- **Task item**
Among the entries that follow, the required portion opens with the line containing "- subcooling 5 K, cooling COP: 2.42" and closes with the line containing "- superheat 15 K, refrigerating". Give that portion again exactly, and nothing else.

- **Dataset extract**
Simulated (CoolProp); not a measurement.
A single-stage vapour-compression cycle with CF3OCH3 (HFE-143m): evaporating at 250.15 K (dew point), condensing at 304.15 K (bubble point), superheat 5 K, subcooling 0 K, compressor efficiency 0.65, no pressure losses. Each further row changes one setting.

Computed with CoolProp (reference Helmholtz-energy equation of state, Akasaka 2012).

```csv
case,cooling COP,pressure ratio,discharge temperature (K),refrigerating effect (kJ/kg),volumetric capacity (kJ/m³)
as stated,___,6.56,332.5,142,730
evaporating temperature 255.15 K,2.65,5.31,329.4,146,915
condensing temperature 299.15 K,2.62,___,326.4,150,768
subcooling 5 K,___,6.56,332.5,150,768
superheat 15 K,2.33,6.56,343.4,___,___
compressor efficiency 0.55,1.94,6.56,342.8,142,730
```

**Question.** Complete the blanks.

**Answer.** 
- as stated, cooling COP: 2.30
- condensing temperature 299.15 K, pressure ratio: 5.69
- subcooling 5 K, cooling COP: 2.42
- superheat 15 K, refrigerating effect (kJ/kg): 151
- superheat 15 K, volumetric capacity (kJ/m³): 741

- **Expected answer**
- subcooling 5 K, cooling COP: 2.42
- superheat 15 K, refrigerating effect (kJ/kg): 151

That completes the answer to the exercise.